- **Exercise**
Repeat exactly what appears from the opening line of the listing to the line with "Range: bond length", inclusive.

---*---

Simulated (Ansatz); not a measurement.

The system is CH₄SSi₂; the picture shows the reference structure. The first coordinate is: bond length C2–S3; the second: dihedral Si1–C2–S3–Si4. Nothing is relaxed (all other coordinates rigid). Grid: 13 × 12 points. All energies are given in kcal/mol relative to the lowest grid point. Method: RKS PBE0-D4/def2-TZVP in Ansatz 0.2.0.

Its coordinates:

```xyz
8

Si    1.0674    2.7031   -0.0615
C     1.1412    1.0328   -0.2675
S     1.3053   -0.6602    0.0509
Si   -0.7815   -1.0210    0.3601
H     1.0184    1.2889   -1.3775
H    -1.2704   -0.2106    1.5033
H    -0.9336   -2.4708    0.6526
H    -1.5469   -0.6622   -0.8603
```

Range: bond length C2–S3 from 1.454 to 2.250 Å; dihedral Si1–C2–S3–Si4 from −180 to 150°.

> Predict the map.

---*---

- **Answer box**
Simulated (Ansatz); not a measurement.

The system is CH₄SSi₂; the picture shows the reference structure. The first coordinate is: bond length C2–S3; the second: dihedral Si1–C2–S3–Si4. Nothing is relaxed (all other coordinates rigid). Grid: 13 × 12 points. All energies are given in kcal/mol relative to the lowest grid point. Method: RKS PBE0-D4/def2-TZVP in Ansatz 0.2.0.

Its coordinates:

```xyz
8

Si    1.0674    2.7031   -0.0615
C     1.1412    1.0328   -0.2675
S     1.3053   -0.6602    0.0509
Si   -0.7815   -1.0210    0.3601
H     1.0184    1.2889   -1.3775
H    -1.2704   -0.2106    1.5033
H    -0.9336   -2.4708    0.6526
H    -1.5469   -0.6622   -0.8603
```

Range: bond length C2–S3 from 1.454 to 2.250 Å; dihedral Si1–C2–S3–Si4 from −180 to 150°.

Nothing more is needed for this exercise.